* [Brief]: Up to and including the line containing "Aim: the band", set down each line of the entries below exactly, starting from the first, and leave out the rest.

● ● ● ●

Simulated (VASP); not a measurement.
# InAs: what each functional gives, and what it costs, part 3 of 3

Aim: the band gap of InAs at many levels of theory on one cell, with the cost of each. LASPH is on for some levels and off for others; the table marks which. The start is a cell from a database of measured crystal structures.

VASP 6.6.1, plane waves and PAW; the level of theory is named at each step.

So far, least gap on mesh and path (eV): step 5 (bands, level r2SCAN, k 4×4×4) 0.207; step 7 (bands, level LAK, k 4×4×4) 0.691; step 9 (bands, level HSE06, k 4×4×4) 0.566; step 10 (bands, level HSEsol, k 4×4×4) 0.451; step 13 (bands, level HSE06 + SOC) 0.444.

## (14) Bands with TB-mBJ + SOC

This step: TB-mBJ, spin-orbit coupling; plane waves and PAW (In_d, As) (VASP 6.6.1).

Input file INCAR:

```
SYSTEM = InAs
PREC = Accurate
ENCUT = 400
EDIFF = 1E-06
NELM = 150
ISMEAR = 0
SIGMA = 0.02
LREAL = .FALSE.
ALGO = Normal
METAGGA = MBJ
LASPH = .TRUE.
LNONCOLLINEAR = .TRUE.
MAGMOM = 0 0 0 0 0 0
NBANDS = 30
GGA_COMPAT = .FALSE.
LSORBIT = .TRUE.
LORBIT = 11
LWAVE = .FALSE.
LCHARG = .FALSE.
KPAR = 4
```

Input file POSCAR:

● ● ● ●

* [Your solution]:
Simulated (VASP); not a measurement.
# InAs: what each functional gives, and what it costs, part 3 of 3

Aim: the band gap of InAs at many levels of theory on one cell, with the cost of each. LASPH is on for some levels and off for others; the table marks which. The start is a cell from a database of measured crystal structures.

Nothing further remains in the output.